• Required action
Output exactly the lines that run from the top of the entries to the line holding "Method: plane-wave DFT, PBE-D3(BJ), Ansatz", including both of those lines.

• Material supplied
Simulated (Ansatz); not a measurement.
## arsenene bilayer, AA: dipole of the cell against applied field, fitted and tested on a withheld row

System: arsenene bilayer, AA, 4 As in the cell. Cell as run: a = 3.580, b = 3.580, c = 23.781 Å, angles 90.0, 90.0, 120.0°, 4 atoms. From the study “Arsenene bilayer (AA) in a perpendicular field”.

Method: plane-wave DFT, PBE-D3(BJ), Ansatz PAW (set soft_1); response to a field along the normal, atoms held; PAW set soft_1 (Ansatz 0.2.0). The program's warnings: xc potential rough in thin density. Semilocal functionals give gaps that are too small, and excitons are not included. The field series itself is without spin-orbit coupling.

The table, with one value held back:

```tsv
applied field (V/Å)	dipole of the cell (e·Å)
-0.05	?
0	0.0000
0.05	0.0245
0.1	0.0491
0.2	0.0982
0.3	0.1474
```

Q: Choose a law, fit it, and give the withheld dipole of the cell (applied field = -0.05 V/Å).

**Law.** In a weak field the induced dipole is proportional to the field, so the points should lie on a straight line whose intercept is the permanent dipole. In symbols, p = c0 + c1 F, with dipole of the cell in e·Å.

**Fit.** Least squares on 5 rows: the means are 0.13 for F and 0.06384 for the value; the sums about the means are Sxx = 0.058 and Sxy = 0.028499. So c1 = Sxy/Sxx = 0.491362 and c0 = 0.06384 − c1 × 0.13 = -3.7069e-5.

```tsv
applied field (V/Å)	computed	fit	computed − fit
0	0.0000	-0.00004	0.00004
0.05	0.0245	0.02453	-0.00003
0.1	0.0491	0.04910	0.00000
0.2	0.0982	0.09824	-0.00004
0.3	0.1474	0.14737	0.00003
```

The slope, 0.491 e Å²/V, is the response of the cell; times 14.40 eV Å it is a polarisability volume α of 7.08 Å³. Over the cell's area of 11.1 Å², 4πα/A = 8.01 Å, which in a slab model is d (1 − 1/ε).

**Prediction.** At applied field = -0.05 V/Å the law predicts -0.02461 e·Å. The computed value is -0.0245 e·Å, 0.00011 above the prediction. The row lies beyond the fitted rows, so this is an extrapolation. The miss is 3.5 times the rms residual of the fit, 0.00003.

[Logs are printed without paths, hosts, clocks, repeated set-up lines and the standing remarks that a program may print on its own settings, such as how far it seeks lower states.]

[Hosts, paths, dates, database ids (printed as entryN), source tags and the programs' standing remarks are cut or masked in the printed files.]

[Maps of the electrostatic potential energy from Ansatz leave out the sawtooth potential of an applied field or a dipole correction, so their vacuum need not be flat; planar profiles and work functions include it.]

• Response
Simulated (Ansatz); not a measurement.
## arsenene bilayer, AA: dipole of the cell against applied field, fitted and tested on a withheld row

System: arsenene bilayer, AA, 4 As in the cell. Cell as run: a = 3.580, b = 3.580, c = 23.781 Å, angles 90.0, 90.0, 120.0°, 4 atoms. From the study “Arsenene bilayer (AA) in a perpendicular field”.

Method: plane-wave DFT, PBE-D3(BJ), Ansatz PAW (set soft_1); response to a field along the normal, atoms held; PAW set soft_1 (Ansatz 0.2.0). The program's warnings: xc potential rough in thin density. Semilocal functionals give gaps that are too small, and excitons are not included. The field series itself is without spin-orbit coupling.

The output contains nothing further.